☆ ☆ ☆

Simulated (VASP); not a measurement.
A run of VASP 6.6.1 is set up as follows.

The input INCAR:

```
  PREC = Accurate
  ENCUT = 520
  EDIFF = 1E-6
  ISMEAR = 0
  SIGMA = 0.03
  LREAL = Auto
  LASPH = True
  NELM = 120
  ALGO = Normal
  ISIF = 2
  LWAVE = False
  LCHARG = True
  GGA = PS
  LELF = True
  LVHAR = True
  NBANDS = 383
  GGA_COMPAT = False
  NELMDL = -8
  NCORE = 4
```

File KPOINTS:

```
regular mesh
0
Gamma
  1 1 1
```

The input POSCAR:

☆ ☆ ☆

### Required action
Nothing in the records should differ from the original when you retype them.

### Answer space
Simulated (VASP); not a measurement.
A run of VASP 6.6.1 is set up as follows.

The input INCAR:

```
  PREC = Accurate
  ENCUT = 520
  EDIFF = 1E-6
  ISMEAR = 0
  SIGMA = 0.03
  LREAL = Auto
  LASPH = True
  NELM = 120
  ALGO = Normal
  ISIF = 2
  LWAVE = False
  LCHARG = True
  GGA = PS
  LELF = True
  LVHAR = True
  NBANDS = 383
  GGA_COMPAT = False
  NELMDL = -8
  NCORE = 4
```

File KPOINTS:

```
regular mesh
0
Gamma
  1 1 1
```

The input POSCAR:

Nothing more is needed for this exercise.